*Information provided*.
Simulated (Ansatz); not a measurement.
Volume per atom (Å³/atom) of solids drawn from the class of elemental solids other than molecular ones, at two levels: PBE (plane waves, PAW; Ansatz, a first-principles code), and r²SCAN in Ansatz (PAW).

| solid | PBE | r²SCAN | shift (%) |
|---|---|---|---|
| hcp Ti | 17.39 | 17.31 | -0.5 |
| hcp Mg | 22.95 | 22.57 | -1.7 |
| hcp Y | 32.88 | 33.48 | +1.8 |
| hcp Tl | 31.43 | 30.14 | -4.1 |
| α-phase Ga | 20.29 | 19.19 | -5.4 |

*Work item*. Without omission, return all of the records exactly as given.

*Task result*.
Simulated (Ansatz); not a measurement.
Volume per atom (Å³/atom) of solids drawn from the class of elemental solids other than molecular ones, at two levels: PBE (plane waves, PAW; Ansatz, a first-principles code), and r²SCAN in Ansatz (PAW).

| solid | PBE | r²SCAN | shift (%) |
|---|---|---|---|
| hcp Ti | 17.39 | 17.31 | -0.5 |
| hcp Mg | 22.95 | 22.57 | -1.7 |
| hcp Y | 32.88 | 33.48 | +1.8 |
| hcp Tl | 31.43 | 30.14 | -4.1 |
| α-phase Ga | 20.29 | 19.19 | -5.4 |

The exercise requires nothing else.